Print the whole listing, unchanged.

## Provided information:
-- Opening Marker --
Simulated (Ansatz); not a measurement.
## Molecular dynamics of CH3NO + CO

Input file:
-- Closing Marker --

## Exercise solution:
Simulated (Ansatz); not a measurement.
## Molecular dynamics of CH3NO + CO

Input file:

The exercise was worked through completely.